**Record set**:
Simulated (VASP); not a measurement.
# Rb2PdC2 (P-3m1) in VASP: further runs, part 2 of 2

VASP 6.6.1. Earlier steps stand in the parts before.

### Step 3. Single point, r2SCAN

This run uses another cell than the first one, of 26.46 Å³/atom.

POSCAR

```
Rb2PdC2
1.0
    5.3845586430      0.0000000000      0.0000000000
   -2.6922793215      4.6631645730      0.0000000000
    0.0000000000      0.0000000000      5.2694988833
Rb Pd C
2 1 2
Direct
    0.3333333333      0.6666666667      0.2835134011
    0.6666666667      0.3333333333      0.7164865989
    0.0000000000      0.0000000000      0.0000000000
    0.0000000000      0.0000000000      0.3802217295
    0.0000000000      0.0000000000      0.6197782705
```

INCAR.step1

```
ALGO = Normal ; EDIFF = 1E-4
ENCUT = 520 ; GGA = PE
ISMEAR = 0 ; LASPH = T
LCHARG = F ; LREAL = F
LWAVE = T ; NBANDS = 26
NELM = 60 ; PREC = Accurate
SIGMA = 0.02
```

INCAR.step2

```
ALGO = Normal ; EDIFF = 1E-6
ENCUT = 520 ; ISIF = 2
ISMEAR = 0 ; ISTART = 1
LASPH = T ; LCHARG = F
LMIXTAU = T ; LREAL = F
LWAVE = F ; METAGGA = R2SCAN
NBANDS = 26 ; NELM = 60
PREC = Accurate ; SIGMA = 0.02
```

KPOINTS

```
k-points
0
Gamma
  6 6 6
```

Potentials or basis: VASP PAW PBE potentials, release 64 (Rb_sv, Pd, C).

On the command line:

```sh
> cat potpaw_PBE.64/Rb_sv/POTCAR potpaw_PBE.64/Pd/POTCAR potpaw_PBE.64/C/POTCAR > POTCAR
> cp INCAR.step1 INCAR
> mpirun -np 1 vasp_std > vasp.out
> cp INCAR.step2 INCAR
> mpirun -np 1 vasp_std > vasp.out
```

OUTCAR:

**Work item**:
Set every line down again exactly. Begin with the first line of the entries and finish with the line containing "This run uses".

**Solution**:
Simulated (VASP); not a measurement.
# Rb2PdC2 (P-3m1) in VASP: further runs, part 2 of 2

VASP 6.6.1. Earlier steps stand in the parts before.

### Step 3. Single point, r2SCAN

This run uses another cell than the first one, of 26.46 Å³/atom.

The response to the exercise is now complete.